━━━━━━━━━━

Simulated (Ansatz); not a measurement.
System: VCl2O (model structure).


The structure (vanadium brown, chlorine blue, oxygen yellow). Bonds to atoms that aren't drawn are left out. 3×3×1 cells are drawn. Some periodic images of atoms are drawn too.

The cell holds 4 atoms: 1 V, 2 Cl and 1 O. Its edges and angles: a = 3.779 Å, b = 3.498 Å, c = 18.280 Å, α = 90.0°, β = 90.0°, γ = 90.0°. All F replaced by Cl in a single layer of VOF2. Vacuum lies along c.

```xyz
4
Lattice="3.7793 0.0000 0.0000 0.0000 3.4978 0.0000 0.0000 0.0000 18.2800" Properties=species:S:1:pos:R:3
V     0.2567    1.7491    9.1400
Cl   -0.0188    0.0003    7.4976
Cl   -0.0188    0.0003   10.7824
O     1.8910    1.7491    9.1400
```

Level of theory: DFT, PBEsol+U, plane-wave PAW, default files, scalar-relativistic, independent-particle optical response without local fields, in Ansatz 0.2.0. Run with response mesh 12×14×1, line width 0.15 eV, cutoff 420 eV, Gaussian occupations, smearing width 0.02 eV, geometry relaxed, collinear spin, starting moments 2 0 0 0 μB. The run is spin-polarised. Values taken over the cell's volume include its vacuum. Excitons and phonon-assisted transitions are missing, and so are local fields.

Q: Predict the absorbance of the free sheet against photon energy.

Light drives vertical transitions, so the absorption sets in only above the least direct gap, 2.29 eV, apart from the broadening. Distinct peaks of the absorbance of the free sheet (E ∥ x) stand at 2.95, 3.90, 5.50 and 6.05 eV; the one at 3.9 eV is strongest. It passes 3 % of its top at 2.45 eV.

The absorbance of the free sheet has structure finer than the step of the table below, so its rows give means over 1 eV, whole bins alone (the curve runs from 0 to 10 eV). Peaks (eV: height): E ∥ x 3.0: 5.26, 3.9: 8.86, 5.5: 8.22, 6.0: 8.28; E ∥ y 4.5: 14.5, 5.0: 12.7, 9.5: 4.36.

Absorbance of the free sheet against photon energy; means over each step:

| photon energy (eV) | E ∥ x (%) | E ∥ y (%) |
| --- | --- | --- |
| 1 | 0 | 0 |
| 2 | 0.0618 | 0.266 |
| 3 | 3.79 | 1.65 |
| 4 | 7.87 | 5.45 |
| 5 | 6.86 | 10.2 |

━━━━━━━━━━

In the listing above, find the line with "The absorbance of the free sheet has" and the line with "7.87 | 5.45 |"; set down exactly those two lines and every line between them, nothing more.

- Exercise solution -
The absorbance of the free sheet has structure finer than the step of the table below, so its rows give means over 1 eV, whole bins alone (the curve runs from 0 to 10 eV). Peaks (eV: height): E ∥ x 3.0: 5.26, 3.9: 8.86, 5.5: 8.22, 6.0: 8.28; E ∥ y 4.5: 14.5, 5.0: 12.7, 9.5: 4.36.

Absorbance of the free sheet against photon energy; means over each step:

| photon energy (eV) | E ∥ x (%) | E ∥ y (%) |
| --- | --- | --- |
| 1 | 0 | 0 |
| 2 | 0.0618 | 0.266 |
| 3 | 3.79 | 1.65 |
| 4 | 7.87 | 5.45 |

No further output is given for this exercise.